Brief: From top to bottom, return the records that follow exactly.

Record excerpts:
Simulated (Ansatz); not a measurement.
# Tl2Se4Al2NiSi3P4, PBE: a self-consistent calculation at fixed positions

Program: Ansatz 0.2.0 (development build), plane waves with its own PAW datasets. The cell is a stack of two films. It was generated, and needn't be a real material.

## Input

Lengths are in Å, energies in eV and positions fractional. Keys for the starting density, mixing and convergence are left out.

Answer space:
Simulated (Ansatz); not a measurement.
# Tl2Se4Al2NiSi3P4, PBE: a self-consistent calculation at fixed positions

Program: Ansatz 0.2.0 (development build), plane waves with its own PAW datasets. The cell is a stack of two films. It was generated, and needn't be a real material.

## Input

Lengths are in Å, energies in eV and positions fractional. Keys for the starting density, mixing and convergence are left out.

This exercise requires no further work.